Among the records below, find the line that has "Question: Predict the"; from there, give the lines again exactly, and stop after the line that has "Then −Δσ_ii/ε with".

════════
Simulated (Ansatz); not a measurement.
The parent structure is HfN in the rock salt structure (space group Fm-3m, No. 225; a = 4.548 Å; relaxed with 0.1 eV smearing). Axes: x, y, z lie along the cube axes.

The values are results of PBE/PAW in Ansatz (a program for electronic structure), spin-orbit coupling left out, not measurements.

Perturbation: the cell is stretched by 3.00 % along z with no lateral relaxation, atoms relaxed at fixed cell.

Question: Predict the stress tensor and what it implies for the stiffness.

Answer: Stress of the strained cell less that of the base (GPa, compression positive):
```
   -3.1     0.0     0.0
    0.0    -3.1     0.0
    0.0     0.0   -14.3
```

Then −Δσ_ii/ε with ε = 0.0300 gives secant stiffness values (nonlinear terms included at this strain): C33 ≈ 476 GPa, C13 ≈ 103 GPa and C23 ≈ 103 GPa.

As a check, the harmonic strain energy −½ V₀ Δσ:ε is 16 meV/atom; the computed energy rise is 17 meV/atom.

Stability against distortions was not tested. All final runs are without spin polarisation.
════════

Written reply
Question: Predict the stress tensor and what it implies for the stiffness.

Answer: Stress of the strained cell less that of the base (GPa, compression positive):
```
   -3.1     0.0     0.0
    0.0    -3.1     0.0
    0.0     0.0   -14.3
```

Then −Δσ_ii/ε with ε = 0.0300 gives secant stiffness values (nonlinear terms included at this strain): C33 ≈ 476 GPa, C13 ≈ 103 GPa and C23 ≈ 103 GPa.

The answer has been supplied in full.